Given records

╭──

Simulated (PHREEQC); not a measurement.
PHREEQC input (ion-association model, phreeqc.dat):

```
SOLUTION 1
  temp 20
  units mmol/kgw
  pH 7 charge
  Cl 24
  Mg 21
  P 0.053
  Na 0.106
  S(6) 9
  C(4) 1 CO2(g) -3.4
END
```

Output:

╰──

Required action
With the material above as the source, restate each line word for word.

Exercise solution
Simulated (PHREEQC); not a measurement.
PHREEQC input (ion-association model, phreeqc.dat):

```
SOLUTION 1
  temp 20
  units mmol/kgw
  pH 7 charge
  Cl 24
  Mg 21
  P 0.053
  Na 0.106
  S(6) 9
  C(4) 1 CO2(g) -3.4
END
```

Output:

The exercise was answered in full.